#### [DATASET]
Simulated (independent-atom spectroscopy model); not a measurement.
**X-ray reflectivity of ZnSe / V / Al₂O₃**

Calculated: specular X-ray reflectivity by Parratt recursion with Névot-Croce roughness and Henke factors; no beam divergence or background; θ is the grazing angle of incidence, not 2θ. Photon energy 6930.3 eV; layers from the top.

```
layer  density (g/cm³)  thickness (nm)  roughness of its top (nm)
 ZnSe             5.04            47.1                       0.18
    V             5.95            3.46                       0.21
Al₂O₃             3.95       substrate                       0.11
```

#### [REQUIREMENT]
The lines above starting at the one that contains "V / Al₂O₃**" and ending at the one that contains "Calculated: specular X-ray" must be transcribed exactly, and no other lines may appear.

#### [ANSWER SPACE]
**X-ray reflectivity of ZnSe / V / Al₂O₃**

Calculated: specular X-ray reflectivity by Parratt recursion with Névot-Croce roughness and Henke factors; no beam divergence or background; θ is the grazing angle of incidence, not 2θ. Photon energy 6930.3 eV; layers from the top.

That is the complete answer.